Action item: Please set down each line of the data again, unchanged.

*** Recorded data Section Begins ***

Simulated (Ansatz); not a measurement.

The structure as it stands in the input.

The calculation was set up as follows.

*** Recorded data Section Ends ***

Task solution:
Simulated (Ansatz); not a measurement.

The structure as it stands in the input.

The calculation was set up as follows.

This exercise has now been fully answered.